• _REQUIREMENT_
Using the data beneath this instruction, retype only the lines from the one that contains "## (5) Ligand-field" down to the one that contains "Level: state-averaged CASSCF", both included, exactly as they appear.

• _GIVEN INFORMATION_
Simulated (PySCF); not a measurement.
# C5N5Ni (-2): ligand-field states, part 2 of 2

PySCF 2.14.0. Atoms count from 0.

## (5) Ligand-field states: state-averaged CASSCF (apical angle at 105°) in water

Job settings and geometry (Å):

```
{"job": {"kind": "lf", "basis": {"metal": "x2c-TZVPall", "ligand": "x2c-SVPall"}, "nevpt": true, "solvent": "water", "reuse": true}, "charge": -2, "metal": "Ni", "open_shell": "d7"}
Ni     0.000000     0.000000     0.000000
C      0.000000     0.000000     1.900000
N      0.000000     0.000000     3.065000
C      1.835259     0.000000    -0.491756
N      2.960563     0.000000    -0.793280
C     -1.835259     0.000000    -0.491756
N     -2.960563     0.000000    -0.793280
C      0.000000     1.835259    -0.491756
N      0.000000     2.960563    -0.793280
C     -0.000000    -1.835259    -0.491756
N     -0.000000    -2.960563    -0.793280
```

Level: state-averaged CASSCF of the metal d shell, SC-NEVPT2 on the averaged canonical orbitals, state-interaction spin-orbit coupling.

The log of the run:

• _TASK RESULT_
## (5) Ligand-field states: state-averaged CASSCF (apical angle at 105°) in water

Job settings and geometry (Å):

```
{"job": {"kind": "lf", "basis": {"metal": "x2c-TZVPall", "ligand": "x2c-SVPall"}, "nevpt": true, "solvent": "water", "reuse": true}, "charge": -2, "metal": "Ni", "open_shell": "d7"}
Ni     0.000000     0.000000     0.000000
C      0.000000     0.000000     1.900000
N      0.000000     0.000000     3.065000
C      1.835259     0.000000    -0.491756
N      2.960563     0.000000    -0.793280
C     -1.835259     0.000000    -0.491756
N     -2.960563     0.000000    -0.793280
C      0.000000     1.835259    -0.491756
N      0.000000     2.960563    -0.793280
C     -0.000000    -1.835259    -0.491756
N     -0.000000    -2.960563    -0.793280
```

Level: state-averaged CASSCF of the metal d shell, SC-NEVPT2 on the averaged canonical orbitals, state-interaction spin-orbit coupling.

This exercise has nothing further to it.